Records provided:
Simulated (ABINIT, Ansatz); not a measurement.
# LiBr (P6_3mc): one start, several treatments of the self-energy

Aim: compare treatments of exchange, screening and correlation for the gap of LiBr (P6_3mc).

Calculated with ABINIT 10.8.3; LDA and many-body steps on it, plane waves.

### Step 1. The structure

Brief:
The data above needs to be retyped in full, exactly as given.

Written response:
Simulated (ABINIT, Ansatz); not a measurement.
# LiBr (P6_3mc): one start, several treatments of the self-energy

Aim: compare treatments of exchange, screening and correlation for the gap of LiBr (P6_3mc).

Calculated with ABINIT 10.8.3; LDA and many-body steps on it, plane waves.

### Step 1. The structure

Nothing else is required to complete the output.